Raw data:
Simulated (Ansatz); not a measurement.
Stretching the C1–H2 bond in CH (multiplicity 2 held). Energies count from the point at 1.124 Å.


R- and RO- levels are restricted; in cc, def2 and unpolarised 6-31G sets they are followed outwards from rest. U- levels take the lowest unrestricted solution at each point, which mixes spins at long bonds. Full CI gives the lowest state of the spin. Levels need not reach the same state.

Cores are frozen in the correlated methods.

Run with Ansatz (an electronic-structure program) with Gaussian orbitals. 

Required action:
Would you copy every line of the material exactly?

Problem solution:
Simulated (Ansatz); not a measurement.
Stretching the C1–H2 bond in CH (multiplicity 2 held). Energies count from the point at 1.124 Å.


R- and RO- levels are restricted; in cc, def2 and unpolarised 6-31G sets they are followed outwards from rest. U- levels take the lowest unrestricted solution at each point, which mixes spins at long bonds. Full CI gives the lowest state of the spin. Levels need not reach the same state.

Cores are frozen in the correlated methods.

Run with Ansatz (an electronic-structure program) with Gaussian orbitals. 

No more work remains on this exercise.